Activity -> Repeat every entry below exactly.

• • • •

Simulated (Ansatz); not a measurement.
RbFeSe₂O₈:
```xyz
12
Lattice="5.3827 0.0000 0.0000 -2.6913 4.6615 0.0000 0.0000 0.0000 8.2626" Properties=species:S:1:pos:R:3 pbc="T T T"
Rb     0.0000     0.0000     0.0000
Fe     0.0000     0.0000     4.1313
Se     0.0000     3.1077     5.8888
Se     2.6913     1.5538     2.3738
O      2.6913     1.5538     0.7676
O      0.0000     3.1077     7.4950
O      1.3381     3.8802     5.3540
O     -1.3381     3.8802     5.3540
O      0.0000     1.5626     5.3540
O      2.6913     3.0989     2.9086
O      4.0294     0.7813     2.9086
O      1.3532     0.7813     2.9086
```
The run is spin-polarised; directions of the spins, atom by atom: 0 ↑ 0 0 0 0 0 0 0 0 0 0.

• • • •

Response area ->
Simulated (Ansatz); not a measurement.
RbFeSe₂O₈:
```xyz
12
Lattice="5.3827 0.0000 0.0000 -2.6913 4.6615 0.0000 0.0000 0.0000 8.2626" Properties=species:S:1:pos:R:3 pbc="T T T"
Rb     0.0000     0.0000     0.0000
Fe     0.0000     0.0000     4.1313
Se     0.0000     3.1077     5.8888
Se     2.6913     1.5538     2.3738
O      2.6913     1.5538     0.7676
O      0.0000     3.1077     7.4950
O      1.3381     3.8802     5.3540
O     -1.3381     3.8802     5.3540
O      0.0000     1.5626     5.3540
O      2.6913     3.0989     2.9086
O      4.0294     0.7813     2.9086
O      1.3532     0.7813     2.9086
```
The run is spin-polarised; directions of the spins, atom by atom: 0 ↑ 0 0 0 0 0 0 0 0 0 0.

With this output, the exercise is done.